======== RECORDS SUPPLIED ========
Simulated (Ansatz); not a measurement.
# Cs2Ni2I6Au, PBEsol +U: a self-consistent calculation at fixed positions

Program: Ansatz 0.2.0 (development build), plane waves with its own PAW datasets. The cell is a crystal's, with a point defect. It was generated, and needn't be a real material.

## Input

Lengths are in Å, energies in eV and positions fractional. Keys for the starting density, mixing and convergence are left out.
========

> WORK ITEM: I'd like the entries above reproduced in full, exactly as they stand.

> SOLUTION:
Simulated (Ansatz); not a measurement.
# Cs2Ni2I6Au, PBEsol +U: a self-consistent calculation at fixed positions

Program: Ansatz 0.2.0 (development build), plane waves with its own PAW datasets. The cell is a crystal's, with a point defect. It was generated, and needn't be a real material.

## Input

Lengths are in Å, energies in eV and positions fractional. Keys for the starting density, mixing and convergence are left out.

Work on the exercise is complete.